◆ EXTRACTED RECORDS ◆
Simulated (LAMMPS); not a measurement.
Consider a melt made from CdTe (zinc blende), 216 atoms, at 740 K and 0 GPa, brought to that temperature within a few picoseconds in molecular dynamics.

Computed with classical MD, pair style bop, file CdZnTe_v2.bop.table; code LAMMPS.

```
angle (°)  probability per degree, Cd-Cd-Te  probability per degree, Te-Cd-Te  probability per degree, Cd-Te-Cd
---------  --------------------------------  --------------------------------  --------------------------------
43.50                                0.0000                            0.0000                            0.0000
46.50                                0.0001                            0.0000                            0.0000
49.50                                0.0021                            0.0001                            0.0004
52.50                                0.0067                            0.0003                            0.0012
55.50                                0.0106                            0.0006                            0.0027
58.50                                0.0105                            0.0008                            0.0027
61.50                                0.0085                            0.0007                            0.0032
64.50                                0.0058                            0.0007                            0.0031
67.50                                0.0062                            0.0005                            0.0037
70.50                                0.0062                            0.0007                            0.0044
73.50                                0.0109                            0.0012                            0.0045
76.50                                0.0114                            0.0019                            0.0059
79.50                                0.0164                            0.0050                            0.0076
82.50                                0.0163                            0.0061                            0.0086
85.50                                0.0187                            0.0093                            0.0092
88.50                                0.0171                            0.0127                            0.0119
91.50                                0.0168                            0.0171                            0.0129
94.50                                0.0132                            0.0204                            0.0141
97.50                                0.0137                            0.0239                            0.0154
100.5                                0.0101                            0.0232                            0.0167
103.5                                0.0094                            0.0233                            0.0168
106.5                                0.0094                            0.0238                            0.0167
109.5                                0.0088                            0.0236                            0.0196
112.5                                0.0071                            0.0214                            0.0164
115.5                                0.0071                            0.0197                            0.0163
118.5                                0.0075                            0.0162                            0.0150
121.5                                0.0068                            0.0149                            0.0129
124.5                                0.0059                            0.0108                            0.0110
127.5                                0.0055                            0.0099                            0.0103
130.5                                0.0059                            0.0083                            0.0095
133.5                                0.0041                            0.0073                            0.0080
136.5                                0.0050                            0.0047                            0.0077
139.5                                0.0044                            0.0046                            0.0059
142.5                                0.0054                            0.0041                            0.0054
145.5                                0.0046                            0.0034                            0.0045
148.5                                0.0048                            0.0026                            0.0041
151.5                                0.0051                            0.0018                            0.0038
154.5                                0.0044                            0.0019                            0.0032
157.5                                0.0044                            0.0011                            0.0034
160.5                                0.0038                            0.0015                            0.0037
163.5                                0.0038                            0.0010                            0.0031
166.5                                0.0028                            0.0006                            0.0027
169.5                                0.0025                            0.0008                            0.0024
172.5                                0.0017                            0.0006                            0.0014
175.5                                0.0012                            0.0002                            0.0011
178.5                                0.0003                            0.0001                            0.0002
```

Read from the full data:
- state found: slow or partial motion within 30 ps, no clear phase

◆ ASSIGNMENT ◆
Word for word, reproduce the lines of the listing from the first one through the line containing "Consider a melt", and no more.

◆ EXERCISE SOLUTION ◆
Simulated (LAMMPS); not a measurement.
Consider a melt made from CdTe (zinc blende), 216 atoms, at 740 K and 0 GPa, brought to that temperature within a few picoseconds in molecular dynamics.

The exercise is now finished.